*Task item*:
Repeat each entry. Keep every line exactly as it is.

*Information given*:
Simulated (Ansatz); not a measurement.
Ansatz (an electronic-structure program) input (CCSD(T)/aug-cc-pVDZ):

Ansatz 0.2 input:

*Exercise result*:
Simulated (Ansatz); not a measurement.
Ansatz (an electronic-structure program) input (CCSD(T)/aug-cc-pVDZ):

Ansatz 0.2 input:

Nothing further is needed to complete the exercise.